_Excerpted records:_
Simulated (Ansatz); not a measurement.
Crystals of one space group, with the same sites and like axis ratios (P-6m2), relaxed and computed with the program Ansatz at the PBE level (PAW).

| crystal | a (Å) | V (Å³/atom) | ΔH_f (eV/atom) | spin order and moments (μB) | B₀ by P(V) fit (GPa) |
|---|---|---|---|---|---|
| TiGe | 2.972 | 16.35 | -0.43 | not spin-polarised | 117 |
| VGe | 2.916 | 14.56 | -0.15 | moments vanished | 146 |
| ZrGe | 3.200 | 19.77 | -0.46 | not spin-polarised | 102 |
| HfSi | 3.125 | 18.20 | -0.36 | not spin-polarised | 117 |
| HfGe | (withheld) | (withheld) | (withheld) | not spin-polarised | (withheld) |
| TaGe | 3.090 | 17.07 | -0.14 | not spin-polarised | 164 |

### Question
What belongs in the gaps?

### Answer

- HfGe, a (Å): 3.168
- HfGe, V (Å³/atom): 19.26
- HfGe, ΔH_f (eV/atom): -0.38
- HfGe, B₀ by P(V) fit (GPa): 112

_Work item:_
Each line above must be reproduced exactly as it stands.

_Written answer:_
Simulated (Ansatz); not a measurement.
Crystals of one space group, with the same sites and like axis ratios (P-6m2), relaxed and computed with the program Ansatz at the PBE level (PAW).

| crystal | a (Å) | V (Å³/atom) | ΔH_f (eV/atom) | spin order and moments (μB) | B₀ by P(V) fit (GPa) |
|---|---|---|---|---|---|
| TiGe | 2.972 | 16.35 | -0.43 | not spin-polarised | 117 |
| VGe | 2.916 | 14.56 | -0.15 | moments vanished | 146 |
| ZrGe | 3.200 | 19.77 | -0.46 | not spin-polarised | 102 |
| HfSi | 3.125 | 18.20 | -0.36 | not spin-polarised | 117 |
| HfGe | (withheld) | (withheld) | (withheld) | not spin-polarised | (withheld) |
| TaGe | 3.090 | 17.07 | -0.14 | not spin-polarised | 164 |

### Question
What belongs in the gaps?

### Answer

- HfGe, a (Å): 3.168
- HfGe, V (Å³/atom): 19.26
- HfGe, ΔH_f (eV/atom): -0.38
- HfGe, B₀ by P(V) fit (GPa): 112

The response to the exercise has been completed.